§ **ENTRIES SUPPLIED**
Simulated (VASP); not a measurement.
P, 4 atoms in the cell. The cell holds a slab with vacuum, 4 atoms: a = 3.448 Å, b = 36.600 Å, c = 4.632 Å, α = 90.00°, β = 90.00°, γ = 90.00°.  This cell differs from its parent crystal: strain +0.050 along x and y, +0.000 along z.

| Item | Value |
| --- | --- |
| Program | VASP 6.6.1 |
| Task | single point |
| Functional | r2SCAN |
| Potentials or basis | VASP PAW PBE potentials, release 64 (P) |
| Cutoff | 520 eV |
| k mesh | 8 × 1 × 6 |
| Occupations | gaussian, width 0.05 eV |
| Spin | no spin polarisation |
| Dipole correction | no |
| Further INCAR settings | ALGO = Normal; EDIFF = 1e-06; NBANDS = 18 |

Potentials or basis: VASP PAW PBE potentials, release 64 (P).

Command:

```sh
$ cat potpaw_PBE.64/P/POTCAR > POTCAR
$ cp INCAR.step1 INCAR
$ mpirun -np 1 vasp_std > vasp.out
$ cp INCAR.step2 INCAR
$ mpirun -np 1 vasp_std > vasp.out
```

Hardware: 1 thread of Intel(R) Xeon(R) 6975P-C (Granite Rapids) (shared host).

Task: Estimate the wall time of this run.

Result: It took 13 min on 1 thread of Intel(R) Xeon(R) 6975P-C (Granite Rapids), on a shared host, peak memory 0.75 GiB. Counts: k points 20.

§ **WORK REQUEST**
Would you retype exactly the lines above, from the line with "width 0.05 eV |" to the line with "Task: Estimate the wall time of this run.", with both end lines kept and nothing more?

§ **PROBLEM SOLUTION**
| Occupations | gaussian, width 0.05 eV |
| Spin | no spin polarisation |
| Dipole correction | no |
| Further INCAR settings | ALGO = Normal; EDIFF = 1e-06; NBANDS = 18 |

Potentials or basis: VASP PAW PBE potentials, release 64 (P).

Command:

```sh
$ cat potpaw_PBE.64/P/POTCAR > POTCAR
$ cp INCAR.step1 INCAR
$ mpirun -np 1 vasp_std > vasp.out
$ cp INCAR.step2 INCAR
$ mpirun -np 1 vasp_std > vasp.out
```

Hardware: 1 thread of Intel(R) Xeon(R) 6975P-C (Granite Rapids) (shared host).

Task: Estimate the wall time of this run.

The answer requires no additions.